▸ **THE DATA**:
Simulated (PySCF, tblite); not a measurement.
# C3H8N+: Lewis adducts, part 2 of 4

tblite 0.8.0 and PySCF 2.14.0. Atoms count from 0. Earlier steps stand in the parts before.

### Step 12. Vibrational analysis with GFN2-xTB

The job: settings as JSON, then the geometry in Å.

▸ **REQUIRED ACTION**:
Each line shown above must be repeated exactly.

▸ **EXERCISE OUTPUT**:
Simulated (PySCF, tblite); not a measurement.
# C3H8N+: Lewis adducts, part 2 of 4

tblite 0.8.0 and PySCF 2.14.0. Atoms count from 0. Earlier steps stand in the parts before.

### Step 12. Vibrational analysis with GFN2-xTB

The job: settings as JSON, then the geometry in Å.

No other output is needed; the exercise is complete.